● Work request
Lines outside the range are not wanted. Give again exactly the lines between the line holding "So far: The" and the line holding "This step: plane-wave", inclusive, from the listing below.

= = =

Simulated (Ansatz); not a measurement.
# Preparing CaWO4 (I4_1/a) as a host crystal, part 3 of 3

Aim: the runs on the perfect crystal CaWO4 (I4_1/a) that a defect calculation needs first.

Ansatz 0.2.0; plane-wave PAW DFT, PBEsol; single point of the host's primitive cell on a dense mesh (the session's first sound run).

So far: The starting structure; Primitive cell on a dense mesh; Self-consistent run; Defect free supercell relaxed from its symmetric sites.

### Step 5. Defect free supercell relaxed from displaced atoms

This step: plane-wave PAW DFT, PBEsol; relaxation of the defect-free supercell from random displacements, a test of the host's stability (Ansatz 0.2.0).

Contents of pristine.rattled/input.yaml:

= = =

● Written reply
So far: The starting structure; Primitive cell on a dense mesh; Self-consistent run; Defect free supercell relaxed from its symmetric sites.

### Step 5. Defect free supercell relaxed from displaced atoms

This step: plane-wave PAW DFT, PBEsol; relaxation of the defect-free supercell from random displacements, a test of the host's stability (Ansatz 0.2.0).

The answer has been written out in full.